▶ Task item:
Go through the records and give each one again exactly.

▶ Material supplied:
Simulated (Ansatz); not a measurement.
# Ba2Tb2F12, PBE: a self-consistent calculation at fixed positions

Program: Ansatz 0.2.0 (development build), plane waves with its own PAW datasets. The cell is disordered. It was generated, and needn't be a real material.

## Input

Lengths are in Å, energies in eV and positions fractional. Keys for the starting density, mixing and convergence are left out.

▶ Answer section:
Simulated (Ansatz); not a measurement.
# Ba2Tb2F12, PBE: a self-consistent calculation at fixed positions

Program: Ansatz 0.2.0 (development build), plane waves with its own PAW datasets. The cell is disordered. It was generated, and needn't be a real material.

## Input

Lengths are in Å, energies in eV and positions fractional. Keys for the starting density, mixing and convergence are left out.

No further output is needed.